Your output should be the entries below, from the first line up to and including the line with "the atoms |", reproduced exactly and with no other lines.

========================

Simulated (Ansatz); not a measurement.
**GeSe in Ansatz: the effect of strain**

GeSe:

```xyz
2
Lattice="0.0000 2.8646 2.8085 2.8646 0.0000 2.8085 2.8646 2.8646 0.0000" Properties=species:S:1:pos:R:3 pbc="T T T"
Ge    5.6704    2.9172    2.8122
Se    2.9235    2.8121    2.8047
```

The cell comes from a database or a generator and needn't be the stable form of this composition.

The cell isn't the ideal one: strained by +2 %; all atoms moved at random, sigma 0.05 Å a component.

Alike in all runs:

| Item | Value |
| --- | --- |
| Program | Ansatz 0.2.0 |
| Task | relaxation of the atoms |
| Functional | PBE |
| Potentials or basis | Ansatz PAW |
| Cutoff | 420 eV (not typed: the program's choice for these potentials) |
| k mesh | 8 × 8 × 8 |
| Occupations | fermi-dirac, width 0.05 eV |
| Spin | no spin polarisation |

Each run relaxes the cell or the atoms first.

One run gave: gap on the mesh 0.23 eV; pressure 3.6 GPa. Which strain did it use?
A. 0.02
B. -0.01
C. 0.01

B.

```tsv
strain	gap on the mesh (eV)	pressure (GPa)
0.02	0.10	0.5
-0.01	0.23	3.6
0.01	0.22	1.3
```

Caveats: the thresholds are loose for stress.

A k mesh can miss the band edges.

========================

» TASK RESPONSE:
Simulated (Ansatz); not a measurement.
**GeSe in Ansatz: the effect of strain**

GeSe:

```xyz
2
Lattice="0.0000 2.8646 2.8085 2.8646 0.0000 2.8085 2.8646 2.8646 0.0000" Properties=species:S:1:pos:R:3 pbc="T T T"
Ge    5.6704    2.9172    2.8122
Se    2.9235    2.8121    2.8047
```

The cell comes from a database or a generator and needn't be the stable form of this composition.

The cell isn't the ideal one: strained by +2 %; all atoms moved at random, sigma 0.05 Å a component.

Alike in all runs:

| Item | Value |
| --- | --- |
| Program | Ansatz 0.2.0 |
| Task | relaxation of the atoms |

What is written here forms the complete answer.